• [Study material]
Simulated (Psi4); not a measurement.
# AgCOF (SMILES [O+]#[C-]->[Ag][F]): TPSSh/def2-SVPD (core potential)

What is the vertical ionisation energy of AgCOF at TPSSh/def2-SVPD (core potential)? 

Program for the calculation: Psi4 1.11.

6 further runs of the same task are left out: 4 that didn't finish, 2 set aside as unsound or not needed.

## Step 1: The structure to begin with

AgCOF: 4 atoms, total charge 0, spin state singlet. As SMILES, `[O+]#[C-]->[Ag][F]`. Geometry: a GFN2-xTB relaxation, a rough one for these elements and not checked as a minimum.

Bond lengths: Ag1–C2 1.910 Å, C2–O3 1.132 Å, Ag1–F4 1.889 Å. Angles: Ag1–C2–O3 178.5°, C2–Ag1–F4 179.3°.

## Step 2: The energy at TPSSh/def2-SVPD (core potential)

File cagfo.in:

• [Requirement] Your output is to be the lines of the listing, exact and complete, starting at the first and ending with the line that contains "## Step 1: The structure to begin with".

• [Response]
Simulated (Psi4); not a measurement.
# AgCOF (SMILES [O+]#[C-]->[Ag][F]): TPSSh/def2-SVPD (core potential)

What is the vertical ionisation energy of AgCOF at TPSSh/def2-SVPD (core potential)? 

Program for the calculation: Psi4 1.11.

6 further runs of the same task are left out: 4 that didn't finish, 2 set aside as unsound or not needed.

## Step 1: The structure to begin with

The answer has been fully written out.